[Task item]:
What is asked for is the whole listing, given again word for word.

[Data excerpts]:

=== Begin Enclosure ===

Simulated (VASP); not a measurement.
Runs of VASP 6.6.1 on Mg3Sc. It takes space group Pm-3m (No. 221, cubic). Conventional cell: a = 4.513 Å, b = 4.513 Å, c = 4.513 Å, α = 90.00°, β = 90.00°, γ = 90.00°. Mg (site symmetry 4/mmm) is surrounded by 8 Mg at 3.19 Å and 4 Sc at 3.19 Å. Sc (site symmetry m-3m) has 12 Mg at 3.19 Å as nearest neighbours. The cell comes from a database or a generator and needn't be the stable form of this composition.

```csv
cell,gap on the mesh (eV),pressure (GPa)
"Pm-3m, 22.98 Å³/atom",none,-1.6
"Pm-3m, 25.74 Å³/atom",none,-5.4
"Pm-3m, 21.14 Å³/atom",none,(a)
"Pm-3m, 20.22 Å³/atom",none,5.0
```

=== End Enclosure ===

[Exercise answer]:
Simulated (VASP); not a measurement.
Runs of VASP 6.6.1 on Mg3Sc. It takes space group Pm-3m (No. 221, cubic). Conventional cell: a = 4.513 Å, b = 4.513 Å, c = 4.513 Å, α = 90.00°, β = 90.00°, γ = 90.00°. Mg (site symmetry 4/mmm) is surrounded by 8 Mg at 3.19 Å and 4 Sc at 3.19 Å. Sc (site symmetry m-3m) has 12 Mg at 3.19 Å as nearest neighbours. The cell comes from a database or a generator and needn't be the stable form of this composition.

```csv
cell,gap on the mesh (eV),pressure (GPa)
"Pm-3m, 22.98 Å³/atom",none,-1.6
"Pm-3m, 25.74 Å³/atom",none,-5.4
"Pm-3m, 21.14 Å³/atom",none,(a)
"Pm-3m, 20.22 Å³/atom",none,5.0
```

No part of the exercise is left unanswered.